★ ★ ★
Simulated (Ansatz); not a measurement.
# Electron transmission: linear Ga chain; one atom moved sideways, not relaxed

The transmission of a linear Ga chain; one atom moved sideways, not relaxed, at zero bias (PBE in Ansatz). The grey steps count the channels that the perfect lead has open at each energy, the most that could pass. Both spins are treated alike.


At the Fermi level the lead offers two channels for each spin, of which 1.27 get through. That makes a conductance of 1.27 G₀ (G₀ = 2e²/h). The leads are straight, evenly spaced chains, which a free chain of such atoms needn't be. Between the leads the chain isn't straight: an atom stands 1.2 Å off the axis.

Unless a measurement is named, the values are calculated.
★ ★ ★

**Requirement**: Restate the entries above, keeping every word intact.

**Answer section**:
Simulated (Ansatz); not a measurement.
# Electron transmission: linear Ga chain; one atom moved sideways, not relaxed

The transmission of a linear Ga chain; one atom moved sideways, not relaxed, at zero bias (PBE in Ansatz). The grey steps count the channels that the perfect lead has open at each energy, the most that could pass. Both spins are treated alike.


At the Fermi level the lead offers two channels for each spin, of which 1.27 get through. That makes a conductance of 1.27 G₀ (G₀ = 2e²/h). The leads are straight, evenly spaced chains, which a free chain of such atoms needn't be. Between the leads the chain isn't straight: an atom stands 1.2 Å off the axis.

Unless a measurement is named, the values are calculated.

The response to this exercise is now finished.